────────

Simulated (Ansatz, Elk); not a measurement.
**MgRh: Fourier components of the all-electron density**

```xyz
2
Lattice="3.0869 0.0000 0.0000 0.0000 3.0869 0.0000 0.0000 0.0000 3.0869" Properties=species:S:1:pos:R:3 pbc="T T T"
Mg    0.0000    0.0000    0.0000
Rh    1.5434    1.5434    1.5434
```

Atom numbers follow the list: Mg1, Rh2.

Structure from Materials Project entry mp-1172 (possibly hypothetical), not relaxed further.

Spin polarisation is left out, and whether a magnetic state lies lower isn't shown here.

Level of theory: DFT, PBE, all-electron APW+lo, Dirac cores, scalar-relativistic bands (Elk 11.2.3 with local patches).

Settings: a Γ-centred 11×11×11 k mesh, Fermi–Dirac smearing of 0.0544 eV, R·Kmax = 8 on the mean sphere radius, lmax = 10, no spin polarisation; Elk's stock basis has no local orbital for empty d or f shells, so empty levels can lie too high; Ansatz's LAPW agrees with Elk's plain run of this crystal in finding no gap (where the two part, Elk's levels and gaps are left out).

────────

§ **Required action**
The answer must hold exactly the lines of the entries above, from the first line through the line that contains "Level of theory: DFT, PBE, all-electron", and no others.

§ **Task solution**
Simulated (Ansatz, Elk); not a measurement.
**MgRh: Fourier components of the all-electron density**

```xyz
2
Lattice="3.0869 0.0000 0.0000 0.0000 3.0869 0.0000 0.0000 0.0000 3.0869" Properties=species:S:1:pos:R:3 pbc="T T T"
Mg    0.0000    0.0000    0.0000
Rh    1.5434    1.5434    1.5434
```

Atom numbers follow the list: Mg1, Rh2.

Structure from Materials Project entry mp-1172 (possibly hypothetical), not relaxed further.

Spin polarisation is left out, and whether a magnetic state lies lower isn't shown here.

Level of theory: DFT, PBE, all-electron APW+lo, Dirac cores, scalar-relativistic bands (Elk 11.2.3 with local patches).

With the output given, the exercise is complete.